### [Task item]
Lines after the one containing "Left: the surroundings" are to be omitted; print exactly each line from the start of the records up to and including it.

### [Information given]
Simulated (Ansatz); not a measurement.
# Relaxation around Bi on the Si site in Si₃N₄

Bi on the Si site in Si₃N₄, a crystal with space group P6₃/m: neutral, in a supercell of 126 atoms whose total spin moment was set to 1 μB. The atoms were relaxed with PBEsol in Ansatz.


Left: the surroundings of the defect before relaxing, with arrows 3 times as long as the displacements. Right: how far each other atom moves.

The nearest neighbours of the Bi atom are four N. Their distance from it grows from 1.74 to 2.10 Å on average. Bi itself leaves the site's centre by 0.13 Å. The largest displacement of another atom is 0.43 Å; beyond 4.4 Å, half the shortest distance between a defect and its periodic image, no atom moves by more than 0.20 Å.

### [Worked solution]
Simulated (Ansatz); not a measurement.
# Relaxation around Bi on the Si site in Si₃N₄

Bi on the Si site in Si₃N₄, a crystal with space group P6₃/m: neutral, in a supercell of 126 atoms whose total spin moment was set to 1 μB. The atoms were relaxed with PBEsol in Ansatz.


Left: the surroundings of the defect before relaxing, with arrows 3 times as long as the displacements. Right: how far each other atom moves.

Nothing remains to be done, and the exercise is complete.